RECORDS PROVIDED:
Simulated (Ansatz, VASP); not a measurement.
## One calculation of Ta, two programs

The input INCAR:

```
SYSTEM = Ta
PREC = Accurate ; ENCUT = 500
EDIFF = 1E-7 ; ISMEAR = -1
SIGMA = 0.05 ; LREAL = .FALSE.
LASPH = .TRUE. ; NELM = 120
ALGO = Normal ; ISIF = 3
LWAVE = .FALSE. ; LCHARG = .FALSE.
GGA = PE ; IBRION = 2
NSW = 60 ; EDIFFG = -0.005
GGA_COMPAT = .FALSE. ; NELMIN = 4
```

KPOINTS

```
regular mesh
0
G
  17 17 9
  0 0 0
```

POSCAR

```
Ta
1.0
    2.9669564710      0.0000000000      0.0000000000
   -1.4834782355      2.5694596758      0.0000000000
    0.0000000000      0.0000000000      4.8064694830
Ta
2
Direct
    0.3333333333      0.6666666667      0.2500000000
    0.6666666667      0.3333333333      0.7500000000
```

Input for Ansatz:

EXERCISE:
The records above are to be printed out again exactly, without omission.

ANSWER AREA:
Simulated (Ansatz, VASP); not a measurement.
## One calculation of Ta, two programs

The input INCAR:

```
SYSTEM = Ta
PREC = Accurate ; ENCUT = 500
EDIFF = 1E-7 ; ISMEAR = -1
SIGMA = 0.05 ; LREAL = .FALSE.
LASPH = .TRUE. ; NELM = 120
ALGO = Normal ; ISIF = 3
LWAVE = .FALSE. ; LCHARG = .FALSE.
GGA = PE ; IBRION = 2
NSW = 60 ; EDIFFG = -0.005
GGA_COMPAT = .FALSE. ; NELMIN = 4
```

KPOINTS

```
regular mesh
0
G
  17 17 9
  0 0 0
```

POSCAR

```
Ta
1.0
    2.9669564710      0.0000000000      0.0000000000
   -1.4834782355      2.5694596758      0.0000000000
    0.0000000000      0.0000000000      4.8064694830
Ta
2
Direct
    0.3333333333      0.6666666667      0.2500000000
    0.6666666667      0.3333333333      0.7500000000
```

Input for Ansatz:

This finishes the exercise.